## Task item
The answer should contain all of the records below, each one copied word for word.

==============================

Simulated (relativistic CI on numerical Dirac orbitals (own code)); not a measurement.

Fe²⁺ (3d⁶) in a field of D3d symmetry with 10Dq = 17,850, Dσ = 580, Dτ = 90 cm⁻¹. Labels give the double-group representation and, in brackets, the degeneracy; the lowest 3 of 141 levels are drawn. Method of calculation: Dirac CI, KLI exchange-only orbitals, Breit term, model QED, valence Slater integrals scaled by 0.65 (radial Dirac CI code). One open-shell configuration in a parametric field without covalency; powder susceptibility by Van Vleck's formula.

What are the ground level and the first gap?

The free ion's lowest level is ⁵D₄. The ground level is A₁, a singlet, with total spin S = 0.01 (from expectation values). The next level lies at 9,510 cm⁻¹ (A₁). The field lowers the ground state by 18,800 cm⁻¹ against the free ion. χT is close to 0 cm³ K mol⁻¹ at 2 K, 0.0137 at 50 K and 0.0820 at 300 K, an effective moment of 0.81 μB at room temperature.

==============================

## Task output
Simulated (relativistic CI on numerical Dirac orbitals (own code)); not a measurement.

Fe²⁺ (3d⁶) in a field of D3d symmetry with 10Dq = 17,850, Dσ = 580, Dτ = 90 cm⁻¹. Labels give the double-group representation and, in brackets, the degeneracy; the lowest 3 of 141 levels are drawn. Method of calculation: Dirac CI, KLI exchange-only orbitals, Breit term, model QED, valence Slater integrals scaled by 0.65 (radial Dirac CI code). One open-shell configuration in a parametric field without covalency; powder susceptibility by Van Vleck's formula.

What are the ground level and the first gap?

The free ion's lowest level is ⁵D₄. The ground level is A₁, a singlet, with total spin S = 0.01 (from expectation values). The next level lies at 9,510 cm⁻¹ (A₁). The field lowers the ground state by 18,800 cm⁻¹ against the free ion. χT is close to 0 cm³ K mol⁻¹ at 2 K, 0.0137 at 50 K and 0.0820 at 300 K, an effective moment of 0.81 μB at room temperature.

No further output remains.